--- Records provided Enclosed Below ---

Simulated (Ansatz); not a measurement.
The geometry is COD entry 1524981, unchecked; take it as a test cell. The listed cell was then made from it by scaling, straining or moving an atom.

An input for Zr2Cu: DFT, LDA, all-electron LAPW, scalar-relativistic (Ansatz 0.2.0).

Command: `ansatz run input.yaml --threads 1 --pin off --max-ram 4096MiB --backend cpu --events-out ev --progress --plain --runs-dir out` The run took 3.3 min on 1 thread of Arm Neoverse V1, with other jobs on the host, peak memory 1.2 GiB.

--- End of Enclosed Records provided ---

# Assignment:
In the entries above, the lines between the one holding "The geometry is" and the one holding "An input for", inclusive, are to be printed exactly as written, and those alone.

# Task answer:
The geometry is COD entry 1524981, unchecked; take it as a test cell. The listed cell was then made from it by scaling, straining or moving an atom.

An input for Zr2Cu: DFT, LDA, all-electron LAPW, scalar-relativistic (Ansatz 0.2.0).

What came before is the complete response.